§ **Work item**
Please reproduce exactly the lines that begin the listing below, up to and including the line where "0.7270 | 0.4100 |" occurs.

────────────────────

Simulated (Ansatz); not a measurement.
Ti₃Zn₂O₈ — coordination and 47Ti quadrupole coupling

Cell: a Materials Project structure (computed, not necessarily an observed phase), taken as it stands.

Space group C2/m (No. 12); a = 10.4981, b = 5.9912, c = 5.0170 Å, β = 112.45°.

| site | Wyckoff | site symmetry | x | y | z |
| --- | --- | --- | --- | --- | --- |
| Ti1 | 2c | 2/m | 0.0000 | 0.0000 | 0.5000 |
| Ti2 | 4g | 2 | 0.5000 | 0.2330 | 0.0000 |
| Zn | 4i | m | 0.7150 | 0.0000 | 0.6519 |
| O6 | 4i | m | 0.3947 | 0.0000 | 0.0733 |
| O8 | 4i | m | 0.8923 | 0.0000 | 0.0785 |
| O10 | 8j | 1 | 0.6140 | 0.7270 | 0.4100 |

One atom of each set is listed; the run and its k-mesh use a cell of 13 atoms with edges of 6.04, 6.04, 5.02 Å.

────────────────────

§ **Exercise result**
Simulated (Ansatz); not a measurement.
Ti₃Zn₂O₈ — coordination and 47Ti quadrupole coupling

Cell: a Materials Project structure (computed, not necessarily an observed phase), taken as it stands.

Space group C2/m (No. 12); a = 10.4981, b = 5.9912, c = 5.0170 Å, β = 112.45°.

| site | Wyckoff | site symmetry | x | y | z |
| --- | --- | --- | --- | --- | --- |
| Ti1 | 2c | 2/m | 0.0000 | 0.0000 | 0.5000 |
| Ti2 | 4g | 2 | 0.5000 | 0.2330 | 0.0000 |
| Zn | 4i | m | 0.7150 | 0.0000 | 0.6519 |
| O6 | 4i | m | 0.3947 | 0.0000 | 0.0733 |
| O8 | 4i | m | 0.8923 | 0.0000 | 0.0785 |
| O10 | 8j | 1 | 0.6140 | 0.7270 | 0.4100 |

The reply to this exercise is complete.